*** Begin section ***

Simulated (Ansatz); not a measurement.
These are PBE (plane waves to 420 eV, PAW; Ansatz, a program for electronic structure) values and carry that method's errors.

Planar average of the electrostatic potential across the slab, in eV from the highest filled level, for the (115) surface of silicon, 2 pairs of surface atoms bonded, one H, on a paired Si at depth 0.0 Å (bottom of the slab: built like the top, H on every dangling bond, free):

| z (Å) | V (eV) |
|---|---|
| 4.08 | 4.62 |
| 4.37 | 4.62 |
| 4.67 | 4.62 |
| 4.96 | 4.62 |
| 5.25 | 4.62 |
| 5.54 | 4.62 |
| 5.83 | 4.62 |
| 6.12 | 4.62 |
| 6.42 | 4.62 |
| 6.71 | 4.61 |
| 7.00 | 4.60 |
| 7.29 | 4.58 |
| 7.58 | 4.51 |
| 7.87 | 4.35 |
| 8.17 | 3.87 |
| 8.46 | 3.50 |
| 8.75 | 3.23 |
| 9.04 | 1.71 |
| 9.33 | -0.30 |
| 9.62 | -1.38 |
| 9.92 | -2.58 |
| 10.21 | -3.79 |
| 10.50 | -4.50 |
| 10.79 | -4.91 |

*** End section ***

> _WORK ORDER_
An exact reproduction of the data is required. Leave nothing out.

> _TASK RESULT_
Simulated (Ansatz); not a measurement.
These are PBE (plane waves to 420 eV, PAW; Ansatz, a program for electronic structure) values and carry that method's errors.

Planar average of the electrostatic potential across the slab, in eV from the highest filled level, for the (115) surface of silicon, 2 pairs of surface atoms bonded, one H, on a paired Si at depth 0.0 Å (bottom of the slab: built like the top, H on every dangling bond, free):

| z (Å) | V (eV) |
|---|---|
| 4.08 | 4.62 |
| 4.37 | 4.62 |
| 4.67 | 4.62 |
| 4.96 | 4.62 |
| 5.25 | 4.62 |
| 5.54 | 4.62 |
| 5.83 | 4.62 |
| 6.12 | 4.62 |
| 6.42 | 4.62 |
| 6.71 | 4.61 |
| 7.00 | 4.60 |
| 7.29 | 4.58 |
| 7.58 | 4.51 |
| 7.87 | 4.35 |
| 8.17 | 3.87 |
| 8.46 | 3.50 |
| 8.75 | 3.23 |
| 9.04 | 1.71 |
| 9.33 | -0.30 |
| 9.62 | -1.38 |
| 9.92 | -2.58 |
| 10.21 | -3.79 |
| 10.50 | -4.50 |
| 10.79 | -4.91 |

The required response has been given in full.